________________________

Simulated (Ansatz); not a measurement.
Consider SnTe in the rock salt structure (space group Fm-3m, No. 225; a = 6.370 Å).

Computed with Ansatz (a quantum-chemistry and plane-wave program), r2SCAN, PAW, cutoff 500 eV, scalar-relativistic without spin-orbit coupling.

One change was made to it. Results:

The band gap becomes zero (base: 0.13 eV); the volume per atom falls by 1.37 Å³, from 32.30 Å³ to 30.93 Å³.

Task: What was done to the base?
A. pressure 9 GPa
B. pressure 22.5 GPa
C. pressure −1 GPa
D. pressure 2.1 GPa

________________________

■ ACTIVITY
Each line of the data is to be transcribed exactly, with nothing left out.

■ RESULT
Simulated (Ansatz); not a measurement.
Consider SnTe in the rock salt structure (space group Fm-3m, No. 225; a = 6.370 Å).

Computed with Ansatz (a quantum-chemistry and plane-wave program), r2SCAN, PAW, cutoff 500 eV, scalar-relativistic without spin-orbit coupling.

One change was made to it. Results:

The band gap becomes zero (base: 0.13 eV); the volume per atom falls by 1.37 Å³, from 32.30 Å³ to 30.93 Å³.

Task: What was done to the base?
A. pressure 9 GPa
B. pressure 22.5 GPa
C. pressure −1 GPa
D. pressure 2.1 GPa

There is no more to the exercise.